▸ **WORK ORDER**
Beginning with the first line of the entries below, quote each line until you reach and include the line with "### Ring current".

▸ **AVAILABLE DATA**
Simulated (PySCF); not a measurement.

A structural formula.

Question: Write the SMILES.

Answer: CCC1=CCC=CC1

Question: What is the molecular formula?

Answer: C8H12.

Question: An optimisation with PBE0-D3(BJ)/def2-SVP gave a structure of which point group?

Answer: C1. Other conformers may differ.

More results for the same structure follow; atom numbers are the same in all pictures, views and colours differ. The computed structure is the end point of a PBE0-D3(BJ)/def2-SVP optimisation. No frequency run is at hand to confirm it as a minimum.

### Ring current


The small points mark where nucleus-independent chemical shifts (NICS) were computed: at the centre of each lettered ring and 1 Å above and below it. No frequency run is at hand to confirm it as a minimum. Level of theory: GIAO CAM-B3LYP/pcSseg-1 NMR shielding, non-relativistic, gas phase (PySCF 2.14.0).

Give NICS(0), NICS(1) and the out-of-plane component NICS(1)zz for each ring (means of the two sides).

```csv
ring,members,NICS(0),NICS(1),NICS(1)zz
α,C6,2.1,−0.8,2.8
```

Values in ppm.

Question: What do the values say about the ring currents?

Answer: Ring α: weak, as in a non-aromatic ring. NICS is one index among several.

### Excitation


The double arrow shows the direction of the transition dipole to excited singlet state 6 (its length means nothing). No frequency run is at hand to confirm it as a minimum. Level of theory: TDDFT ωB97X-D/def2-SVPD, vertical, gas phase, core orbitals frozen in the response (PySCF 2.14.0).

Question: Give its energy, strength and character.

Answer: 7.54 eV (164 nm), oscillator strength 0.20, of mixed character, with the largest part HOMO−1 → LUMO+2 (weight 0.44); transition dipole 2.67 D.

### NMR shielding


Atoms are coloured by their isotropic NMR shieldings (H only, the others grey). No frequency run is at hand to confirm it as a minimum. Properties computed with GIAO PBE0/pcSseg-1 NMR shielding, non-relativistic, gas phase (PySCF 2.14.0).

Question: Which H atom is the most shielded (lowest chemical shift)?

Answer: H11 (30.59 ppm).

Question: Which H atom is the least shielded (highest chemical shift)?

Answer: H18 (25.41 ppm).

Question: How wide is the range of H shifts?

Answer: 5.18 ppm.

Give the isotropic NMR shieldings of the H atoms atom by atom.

▸ **EXERCISE RESULT**
Simulated (PySCF); not a measurement.

A structural formula.

Question: Write the SMILES.

Answer: CCC1=CCC=CC1

Question: What is the molecular formula?

Answer: C8H12.

Question: An optimisation with PBE0-D3(BJ)/def2-SVP gave a structure of which point group?

Answer: C1. Other conformers may differ.

More results for the same structure follow; atom numbers are the same in all pictures, views and colours differ. The computed structure is the end point of a PBE0-D3(BJ)/def2-SVP optimisation. No frequency run is at hand to confirm it as a minimum.

### Ring current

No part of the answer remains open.